Work instruction: Output the records exactly, every one of them.

Supplied information:
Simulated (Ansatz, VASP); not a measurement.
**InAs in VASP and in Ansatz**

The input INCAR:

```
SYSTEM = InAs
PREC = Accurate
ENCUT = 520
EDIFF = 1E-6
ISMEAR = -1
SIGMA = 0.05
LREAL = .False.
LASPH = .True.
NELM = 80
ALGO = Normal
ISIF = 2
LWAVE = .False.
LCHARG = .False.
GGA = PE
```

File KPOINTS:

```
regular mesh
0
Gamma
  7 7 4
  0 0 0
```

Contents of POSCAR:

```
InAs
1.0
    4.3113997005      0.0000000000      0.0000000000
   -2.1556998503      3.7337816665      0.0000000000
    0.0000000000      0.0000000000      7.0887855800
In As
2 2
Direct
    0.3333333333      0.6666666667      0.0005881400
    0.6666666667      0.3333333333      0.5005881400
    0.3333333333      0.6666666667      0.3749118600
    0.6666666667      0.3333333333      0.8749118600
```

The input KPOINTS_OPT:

Answer area:
Simulated (Ansatz, VASP); not a measurement.
**InAs in VASP and in Ansatz**

The input INCAR:

```
SYSTEM = InAs
PREC = Accurate
ENCUT = 520
EDIFF = 1E-6
ISMEAR = -1
SIGMA = 0.05
LREAL = .False.
LASPH = .True.
NELM = 80
ALGO = Normal
ISIF = 2
LWAVE = .False.
LCHARG = .False.
GGA = PE
```

File KPOINTS:

```
regular mesh
0
Gamma
  7 7 4
  0 0 0
```

Contents of POSCAR:

```
InAs
1.0
    4.3113997005      0.0000000000      0.0000000000
   -2.1556998503      3.7337816665      0.0000000000
    0.0000000000      0.0000000000      7.0887855800
In As
2 2
Direct
    0.3333333333      0.6666666667      0.0005881400
    0.6666666667      0.3333333333      0.5005881400
    0.3333333333      0.6666666667      0.3749118600
    0.6666666667      0.3333333333      0.8749118600
```

The input KPOINTS_OPT:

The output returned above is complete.